Data shown ->
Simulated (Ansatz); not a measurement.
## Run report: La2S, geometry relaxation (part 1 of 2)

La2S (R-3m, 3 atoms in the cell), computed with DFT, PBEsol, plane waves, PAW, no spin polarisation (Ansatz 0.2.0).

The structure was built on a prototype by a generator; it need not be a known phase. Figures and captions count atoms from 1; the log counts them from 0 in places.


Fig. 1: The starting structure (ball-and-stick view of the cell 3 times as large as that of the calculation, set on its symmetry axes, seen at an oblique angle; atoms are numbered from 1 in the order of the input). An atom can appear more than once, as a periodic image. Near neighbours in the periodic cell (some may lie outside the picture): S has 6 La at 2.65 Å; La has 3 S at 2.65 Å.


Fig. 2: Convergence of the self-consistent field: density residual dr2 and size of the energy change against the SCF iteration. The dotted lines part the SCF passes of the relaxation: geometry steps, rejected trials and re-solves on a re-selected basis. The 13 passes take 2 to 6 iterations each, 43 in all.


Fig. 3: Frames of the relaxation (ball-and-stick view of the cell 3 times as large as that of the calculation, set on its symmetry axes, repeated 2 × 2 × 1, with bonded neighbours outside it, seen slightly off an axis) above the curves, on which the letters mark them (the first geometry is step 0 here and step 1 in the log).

Assignment -> Leaving every word in place, retype all of the listing.

Solution ->
Simulated (Ansatz); not a measurement.
## Run report: La2S, geometry relaxation (part 1 of 2)

La2S (R-3m, 3 atoms in the cell), computed with DFT, PBEsol, plane waves, PAW, no spin polarisation (Ansatz 0.2.0).

The structure was built on a prototype by a generator; it need not be a known phase. Figures and captions count atoms from 1; the log counts them from 0 in places.


Fig. 1: The starting structure (ball-and-stick view of the cell 3 times as large as that of the calculation, set on its symmetry axes, seen at an oblique angle; atoms are numbered from 1 in the order of the input). An atom can appear more than once, as a periodic image. Near neighbours in the periodic cell (some may lie outside the picture): S has 6 La at 2.65 Å; La has 3 S at 2.65 Å.


Fig. 2: Convergence of the self-consistent field: density residual dr2 and size of the energy change against the SCF iteration. The dotted lines part the SCF passes of the relaxation: geometry steps, rejected trials and re-solves on a re-selected basis. The 13 passes take 2 to 6 iterations each, 43 in all.


Fig. 3: Frames of the relaxation (ball-and-stick view of the cell 3 times as large as that of the calculation, set on its symmetry axes, repeated 2 × 2 × 1, with bonded neighbours outside it, seen slightly off an axis) above the curves, on which the letters mark them (the first geometry is step 0 here and step 1 in the log).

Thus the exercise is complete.